*** Block opens ***

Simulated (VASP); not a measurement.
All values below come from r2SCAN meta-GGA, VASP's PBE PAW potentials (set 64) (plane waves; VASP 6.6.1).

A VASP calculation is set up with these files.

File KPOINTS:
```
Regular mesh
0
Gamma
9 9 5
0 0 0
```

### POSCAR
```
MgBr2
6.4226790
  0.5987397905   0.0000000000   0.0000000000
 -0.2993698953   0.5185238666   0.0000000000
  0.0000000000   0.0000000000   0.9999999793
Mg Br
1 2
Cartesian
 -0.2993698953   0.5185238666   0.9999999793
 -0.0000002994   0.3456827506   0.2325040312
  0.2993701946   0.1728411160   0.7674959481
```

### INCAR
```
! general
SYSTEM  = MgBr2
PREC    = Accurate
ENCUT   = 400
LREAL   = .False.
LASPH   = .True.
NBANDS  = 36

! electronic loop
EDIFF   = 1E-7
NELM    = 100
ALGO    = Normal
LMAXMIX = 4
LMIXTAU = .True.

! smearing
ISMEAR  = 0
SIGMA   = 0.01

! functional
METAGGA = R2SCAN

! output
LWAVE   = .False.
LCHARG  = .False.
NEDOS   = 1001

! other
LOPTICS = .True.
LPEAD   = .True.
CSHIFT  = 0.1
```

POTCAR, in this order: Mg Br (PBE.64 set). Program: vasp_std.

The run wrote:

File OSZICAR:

*** Block closes ***

§ **Task item**: All that is wanted is the run of lines from the start of the data through the line containing "POTCAR, in this", copied word for word.

§ **Task response**:
Simulated (VASP); not a measurement.
All values below come from r2SCAN meta-GGA, VASP's PBE PAW potentials (set 64) (plane waves; VASP 6.6.1).

A VASP calculation is set up with these files.

File KPOINTS:
```
Regular mesh
0
Gamma
9 9 5
0 0 0
```

### POSCAR
```
MgBr2
6.4226790
  0.5987397905   0.0000000000   0.0000000000
 -0.2993698953   0.5185238666   0.0000000000
  0.0000000000   0.0000000000   0.9999999793
Mg Br
1 2
Cartesian
 -0.2993698953   0.5185238666   0.9999999793
 -0.0000002994   0.3456827506   0.2325040312
  0.2993701946   0.1728411160   0.7674959481
```

### INCAR
```
! general
SYSTEM  = MgBr2
PREC    = Accurate
ENCUT   = 400
LREAL   = .False.
LASPH   = .True.
NBANDS  = 36

! electronic loop
EDIFF   = 1E-7
NELM    = 100
ALGO    = Normal
LMAXMIX = 4
LMIXTAU = .True.

! smearing
ISMEAR  = 0
SIGMA   = 0.01

! functional
METAGGA = R2SCAN

! output
LWAVE   = .False.
LCHARG  = .False.
NEDOS   = 1001

! other
LOPTICS = .True.
LPEAD   = .True.
CSHIFT  = 0.1
```

POTCAR, in this order: Mg Br (PBE.64 set). Program: vasp_std.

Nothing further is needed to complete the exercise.